Information supplied:
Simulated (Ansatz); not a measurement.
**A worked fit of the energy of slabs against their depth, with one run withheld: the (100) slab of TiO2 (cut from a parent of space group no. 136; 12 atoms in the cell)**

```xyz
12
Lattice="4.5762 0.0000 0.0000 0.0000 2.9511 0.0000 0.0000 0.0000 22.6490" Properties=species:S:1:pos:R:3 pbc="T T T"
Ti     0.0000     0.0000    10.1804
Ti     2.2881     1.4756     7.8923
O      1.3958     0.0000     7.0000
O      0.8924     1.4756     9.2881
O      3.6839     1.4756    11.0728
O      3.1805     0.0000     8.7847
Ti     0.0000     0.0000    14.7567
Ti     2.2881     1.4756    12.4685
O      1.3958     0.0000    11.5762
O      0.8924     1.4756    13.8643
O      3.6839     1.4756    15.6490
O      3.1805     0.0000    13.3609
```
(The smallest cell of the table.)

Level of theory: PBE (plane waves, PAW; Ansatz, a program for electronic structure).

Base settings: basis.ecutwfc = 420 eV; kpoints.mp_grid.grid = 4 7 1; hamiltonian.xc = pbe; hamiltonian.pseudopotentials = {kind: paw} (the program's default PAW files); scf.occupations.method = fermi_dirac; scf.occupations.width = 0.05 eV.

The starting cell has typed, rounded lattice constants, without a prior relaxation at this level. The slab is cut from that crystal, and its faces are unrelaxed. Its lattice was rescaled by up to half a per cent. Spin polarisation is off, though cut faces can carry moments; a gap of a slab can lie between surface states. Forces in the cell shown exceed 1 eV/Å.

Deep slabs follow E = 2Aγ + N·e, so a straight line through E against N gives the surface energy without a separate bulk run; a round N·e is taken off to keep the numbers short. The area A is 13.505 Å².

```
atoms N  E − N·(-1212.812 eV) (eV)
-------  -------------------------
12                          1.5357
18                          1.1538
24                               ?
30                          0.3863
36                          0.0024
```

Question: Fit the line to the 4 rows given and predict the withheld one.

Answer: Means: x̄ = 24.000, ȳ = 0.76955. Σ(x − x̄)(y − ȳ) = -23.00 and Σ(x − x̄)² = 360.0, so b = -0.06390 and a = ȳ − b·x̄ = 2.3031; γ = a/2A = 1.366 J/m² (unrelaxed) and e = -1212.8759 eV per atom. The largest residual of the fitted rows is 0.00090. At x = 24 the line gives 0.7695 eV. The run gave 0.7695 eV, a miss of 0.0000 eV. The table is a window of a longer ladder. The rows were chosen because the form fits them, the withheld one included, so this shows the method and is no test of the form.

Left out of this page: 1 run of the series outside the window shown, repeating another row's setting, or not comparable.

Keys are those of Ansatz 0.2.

Work task: Retype every line of the listing, word for word, from its opening line to the line that holds "Question: Fit the", and include that last line too.

Expected answer:
Simulated (Ansatz); not a measurement.
**A worked fit of the energy of slabs against their depth, with one run withheld: the (100) slab of TiO2 (cut from a parent of space group no. 136; 12 atoms in the cell)**

```xyz
12
Lattice="4.5762 0.0000 0.0000 0.0000 2.9511 0.0000 0.0000 0.0000 22.6490" Properties=species:S:1:pos:R:3 pbc="T T T"
Ti     0.0000     0.0000    10.1804
Ti     2.2881     1.4756     7.8923
O      1.3958     0.0000     7.0000
O      0.8924     1.4756     9.2881
O      3.6839     1.4756    11.0728
O      3.1805     0.0000     8.7847
Ti     0.0000     0.0000    14.7567
Ti     2.2881     1.4756    12.4685
O      1.3958     0.0000    11.5762
O      0.8924     1.4756    13.8643
O      3.6839     1.4756    15.6490
O      3.1805     0.0000    13.3609
```
(The smallest cell of the table.)

Level of theory: PBE (plane waves, PAW; Ansatz, a program for electronic structure).

Base settings: basis.ecutwfc = 420 eV; kpoints.mp_grid.grid = 4 7 1; hamiltonian.xc = pbe; hamiltonian.pseudopotentials = {kind: paw} (the program's default PAW files); scf.occupations.method = fermi_dirac; scf.occupations.width = 0.05 eV.

The starting cell has typed, rounded lattice constants, without a prior relaxation at this level. The slab is cut from that crystal, and its faces are unrelaxed. Its lattice was rescaled by up to half a per cent. Spin polarisation is off, though cut faces can carry moments; a gap of a slab can lie between surface states. Forces in the cell shown exceed 1 eV/Å.

Deep slabs follow E = 2Aγ + N·e, so a straight line through E against N gives the surface energy without a separate bulk run; a round N·e is taken off to keep the numbers short. The area A is 13.505 Å².

```
atoms N  E − N·(-1212.812 eV) (eV)
-------  -------------------------
12                          1.5357
18                          1.1538
24                               ?
30                          0.3863
36                          0.0024
```

Question: Fit the line to the 4 rows given and predict the withheld one.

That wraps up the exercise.